> [Data records]
Start of Block

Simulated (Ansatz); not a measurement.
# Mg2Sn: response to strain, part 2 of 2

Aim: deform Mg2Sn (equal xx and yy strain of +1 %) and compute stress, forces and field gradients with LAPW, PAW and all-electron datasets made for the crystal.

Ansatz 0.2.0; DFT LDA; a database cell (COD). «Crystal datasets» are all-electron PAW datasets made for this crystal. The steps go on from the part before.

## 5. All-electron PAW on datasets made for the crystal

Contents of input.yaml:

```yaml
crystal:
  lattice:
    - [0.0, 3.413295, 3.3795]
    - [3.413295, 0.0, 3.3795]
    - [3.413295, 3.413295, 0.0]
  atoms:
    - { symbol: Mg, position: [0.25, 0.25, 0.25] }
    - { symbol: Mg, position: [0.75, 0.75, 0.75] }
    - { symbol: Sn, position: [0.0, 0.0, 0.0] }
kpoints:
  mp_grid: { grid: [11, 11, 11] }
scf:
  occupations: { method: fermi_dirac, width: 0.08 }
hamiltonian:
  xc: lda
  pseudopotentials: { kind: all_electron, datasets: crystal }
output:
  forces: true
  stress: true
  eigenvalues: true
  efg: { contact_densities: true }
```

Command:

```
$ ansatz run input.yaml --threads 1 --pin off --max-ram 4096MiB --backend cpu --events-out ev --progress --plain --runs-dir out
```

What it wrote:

End of Block

> [Work item]
Give back the entries above exactly as they are, from their first line through the line that contains "Aim: deform Mg2Sn", both included, with nothing else.

> [Task result]
Simulated (Ansatz); not a measurement.
# Mg2Sn: response to strain, part 2 of 2

Aim: deform Mg2Sn (equal xx and yy strain of +1 %) and compute stress, forces and field gradients with LAPW, PAW and all-electron datasets made for the crystal.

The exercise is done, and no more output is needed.